====

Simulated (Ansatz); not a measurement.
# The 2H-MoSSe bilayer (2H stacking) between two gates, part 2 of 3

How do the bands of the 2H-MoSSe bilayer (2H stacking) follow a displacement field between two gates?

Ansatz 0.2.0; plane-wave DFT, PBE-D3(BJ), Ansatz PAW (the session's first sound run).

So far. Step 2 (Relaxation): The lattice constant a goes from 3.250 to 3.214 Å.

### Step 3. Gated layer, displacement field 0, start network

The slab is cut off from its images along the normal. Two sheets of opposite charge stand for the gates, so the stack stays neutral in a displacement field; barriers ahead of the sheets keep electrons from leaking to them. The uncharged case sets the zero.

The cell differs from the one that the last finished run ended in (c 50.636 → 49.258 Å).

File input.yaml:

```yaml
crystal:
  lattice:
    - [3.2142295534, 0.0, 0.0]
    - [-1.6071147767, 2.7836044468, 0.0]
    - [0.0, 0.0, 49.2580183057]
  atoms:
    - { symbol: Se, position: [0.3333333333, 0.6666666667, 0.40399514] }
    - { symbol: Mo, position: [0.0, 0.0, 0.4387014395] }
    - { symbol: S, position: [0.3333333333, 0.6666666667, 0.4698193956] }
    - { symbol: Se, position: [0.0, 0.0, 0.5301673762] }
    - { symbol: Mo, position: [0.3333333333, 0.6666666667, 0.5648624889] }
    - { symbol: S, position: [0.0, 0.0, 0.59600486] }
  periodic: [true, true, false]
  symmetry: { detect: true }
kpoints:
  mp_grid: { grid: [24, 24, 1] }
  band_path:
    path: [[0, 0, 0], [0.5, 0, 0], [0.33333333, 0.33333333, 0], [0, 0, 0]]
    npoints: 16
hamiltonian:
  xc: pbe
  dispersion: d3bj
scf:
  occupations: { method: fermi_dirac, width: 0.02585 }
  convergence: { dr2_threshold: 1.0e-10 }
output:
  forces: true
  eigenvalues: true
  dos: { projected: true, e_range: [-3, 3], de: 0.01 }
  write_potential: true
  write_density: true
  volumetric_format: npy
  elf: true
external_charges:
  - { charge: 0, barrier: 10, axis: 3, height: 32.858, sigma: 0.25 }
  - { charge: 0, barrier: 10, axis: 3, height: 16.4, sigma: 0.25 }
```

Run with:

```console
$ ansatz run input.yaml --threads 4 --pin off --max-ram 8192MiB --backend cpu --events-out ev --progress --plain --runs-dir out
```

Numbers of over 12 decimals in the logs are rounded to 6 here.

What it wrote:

====

• [ACTION ITEM]
An exact copy of the lines above, from the one containing "So far. Step" through the one containing "Numbers of over", is the whole of the answer.

• [REPLY]
So far. Step 2 (Relaxation): The lattice constant a goes from 3.250 to 3.214 Å.

### Step 3. Gated layer, displacement field 0, start network

The slab is cut off from its images along the normal. Two sheets of opposite charge stand for the gates, so the stack stays neutral in a displacement field; barriers ahead of the sheets keep electrons from leaking to them. The uncharged case sets the zero.

The cell differs from the one that the last finished run ended in (c 50.636 → 49.258 Å).

File input.yaml:

```yaml
crystal:
  lattice:
    - [3.2142295534, 0.0, 0.0]
    - [-1.6071147767, 2.7836044468, 0.0]
    - [0.0, 0.0, 49.2580183057]
  atoms:
    - { symbol: Se, position: [0.3333333333, 0.6666666667, 0.40399514] }
    - { symbol: Mo, position: [0.0, 0.0, 0.4387014395] }
    - { symbol: S, position: [0.3333333333, 0.6666666667, 0.4698193956] }
    - { symbol: Se, position: [0.0, 0.0, 0.5301673762] }
    - { symbol: Mo, position: [0.3333333333, 0.6666666667, 0.5648624889] }
    - { symbol: S, position: [0.0, 0.0, 0.59600486] }
  periodic: [true, true, false]
  symmetry: { detect: true }
kpoints:
  mp_grid: { grid: [24, 24, 1] }
  band_path:
    path: [[0, 0, 0], [0.5, 0, 0], [0.33333333, 0.33333333, 0], [0, 0, 0]]
    npoints: 16
hamiltonian:
  xc: pbe
  dispersion: d3bj
scf:
  occupations: { method: fermi_dirac, width: 0.02585 }
  convergence: { dr2_threshold: 1.0e-10 }
output:
  forces: true
  eigenvalues: true
  dos: { projected: true, e_range: [-3, 3], de: 0.01 }
  write_potential: true
  write_density: true
  volumetric_format: npy
  elf: true
external_charges:
  - { charge: 0, barrier: 10, axis: 3, height: 32.858, sigma: 0.25 }
  - { charge: 0, barrier: 10, axis: 3, height: 16.4, sigma: 0.25 }
```

Run with:

```console
$ ansatz run input.yaml --threads 4 --pin off --max-ram 8192MiB --backend cpu --events-out ev --progress --plain --runs-dir out
```

Numbers of over 12 decimals in the logs are rounded to 6 here.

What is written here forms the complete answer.